- WORK ORDER
Restate every entry word for word.

==*==

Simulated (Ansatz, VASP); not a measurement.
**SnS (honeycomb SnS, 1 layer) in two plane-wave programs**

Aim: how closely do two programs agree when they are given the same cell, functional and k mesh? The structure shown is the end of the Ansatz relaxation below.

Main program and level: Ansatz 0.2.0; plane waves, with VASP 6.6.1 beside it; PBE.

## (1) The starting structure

==*==

- WRITTEN RESPONSE
Simulated (Ansatz, VASP); not a measurement.
**SnS (honeycomb SnS, 1 layer) in two plane-wave programs**

Aim: how closely do two programs agree when they are given the same cell, functional and k mesh? The structure shown is the end of the Ansatz relaxation below.

Main program and level: Ansatz 0.2.0; plane waves, with VASP 6.6.1 beside it; PBE.

## (1) The starting structure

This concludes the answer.